Action item: The expected result is the material below, reproduced exactly from its first line through the line containing "## (2) Optimising the geometry with GFN2-xTB".

Source information:
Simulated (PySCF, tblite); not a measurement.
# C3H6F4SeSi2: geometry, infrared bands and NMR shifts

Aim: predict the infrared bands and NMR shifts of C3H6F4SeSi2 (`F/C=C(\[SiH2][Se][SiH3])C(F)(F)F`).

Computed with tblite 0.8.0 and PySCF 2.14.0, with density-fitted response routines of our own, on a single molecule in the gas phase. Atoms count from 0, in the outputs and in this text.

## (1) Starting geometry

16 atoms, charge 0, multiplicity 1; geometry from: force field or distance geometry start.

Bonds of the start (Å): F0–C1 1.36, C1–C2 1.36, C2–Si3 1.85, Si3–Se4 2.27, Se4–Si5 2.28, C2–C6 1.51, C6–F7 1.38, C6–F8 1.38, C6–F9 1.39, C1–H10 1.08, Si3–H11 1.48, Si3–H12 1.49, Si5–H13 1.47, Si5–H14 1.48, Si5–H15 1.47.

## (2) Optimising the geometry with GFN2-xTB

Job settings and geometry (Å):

Worked solution:
Simulated (PySCF, tblite); not a measurement.
# C3H6F4SeSi2: geometry, infrared bands and NMR shifts

Aim: predict the infrared bands and NMR shifts of C3H6F4SeSi2 (`F/C=C(\[SiH2][Se][SiH3])C(F)(F)F`).

Computed with tblite 0.8.0 and PySCF 2.14.0, with density-fitted response routines of our own, on a single molecule in the gas phase. Atoms count from 0, in the outputs and in this text.

## (1) Starting geometry

16 atoms, charge 0, multiplicity 1; geometry from: force field or distance geometry start.

Bonds of the start (Å): F0–C1 1.36, C1–C2 1.36, C2–Si3 1.85, Si3–Se4 2.27, Se4–Si5 2.28, C2–C6 1.51, C6–F7 1.38, C6–F8 1.38, C6–F9 1.39, C1–H10 1.08, Si3–H11 1.48, Si3–H12 1.49, Si5–H13 1.47, Si5–H14 1.48, Si5–H15 1.47.

## (2) Optimising the geometry with GFN2-xTB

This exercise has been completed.